##### DATA SHOWN #####

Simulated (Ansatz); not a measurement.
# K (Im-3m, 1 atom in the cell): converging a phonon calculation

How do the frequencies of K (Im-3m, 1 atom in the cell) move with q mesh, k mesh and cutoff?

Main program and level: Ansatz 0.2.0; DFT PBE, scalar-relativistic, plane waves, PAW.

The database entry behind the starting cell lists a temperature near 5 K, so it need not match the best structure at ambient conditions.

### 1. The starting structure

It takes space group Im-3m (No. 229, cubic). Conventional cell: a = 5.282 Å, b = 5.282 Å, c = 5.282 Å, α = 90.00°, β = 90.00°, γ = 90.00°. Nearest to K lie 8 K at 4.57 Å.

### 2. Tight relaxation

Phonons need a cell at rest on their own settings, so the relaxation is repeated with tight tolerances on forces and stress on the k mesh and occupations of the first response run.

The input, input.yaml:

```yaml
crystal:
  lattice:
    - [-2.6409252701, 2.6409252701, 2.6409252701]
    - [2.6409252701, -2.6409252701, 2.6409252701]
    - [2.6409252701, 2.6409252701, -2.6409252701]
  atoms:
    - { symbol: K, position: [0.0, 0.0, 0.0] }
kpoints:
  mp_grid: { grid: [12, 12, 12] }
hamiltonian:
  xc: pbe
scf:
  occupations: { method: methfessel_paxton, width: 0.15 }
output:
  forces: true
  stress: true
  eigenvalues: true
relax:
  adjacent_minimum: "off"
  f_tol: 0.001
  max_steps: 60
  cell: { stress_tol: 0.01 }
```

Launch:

#####

**ASSIGNED TASK**
Set down all of the data above, word for word.

**TASK OUTPUT**
Simulated (Ansatz); not a measurement.
# K (Im-3m, 1 atom in the cell): converging a phonon calculation

How do the frequencies of K (Im-3m, 1 atom in the cell) move with q mesh, k mesh and cutoff?

Main program and level: Ansatz 0.2.0; DFT PBE, scalar-relativistic, plane waves, PAW.

The database entry behind the starting cell lists a temperature near 5 K, so it need not match the best structure at ambient conditions.

### 1. The starting structure

It takes space group Im-3m (No. 229, cubic). Conventional cell: a = 5.282 Å, b = 5.282 Å, c = 5.282 Å, α = 90.00°, β = 90.00°, γ = 90.00°. Nearest to K lie 8 K at 4.57 Å.

### 2. Tight relaxation

Phonons need a cell at rest on their own settings, so the relaxation is repeated with tight tolerances on forces and stress on the k mesh and occupations of the first response run.

The input, input.yaml:

```yaml
crystal:
  lattice:
    - [-2.6409252701, 2.6409252701, 2.6409252701]
    - [2.6409252701, -2.6409252701, 2.6409252701]
    - [2.6409252701, 2.6409252701, -2.6409252701]
  atoms:
    - { symbol: K, position: [0.0, 0.0, 0.0] }
kpoints:
  mp_grid: { grid: [12, 12, 12] }
hamiltonian:
  xc: pbe
scf:
  occupations: { method: methfessel_paxton, width: 0.15 }
output:
  forces: true
  stress: true
  eigenvalues: true
relax:
  adjacent_minimum: "off"
  f_tol: 0.001
  max_steps: 60
  cell: { stress_tol: 0.01 }
```

Launch:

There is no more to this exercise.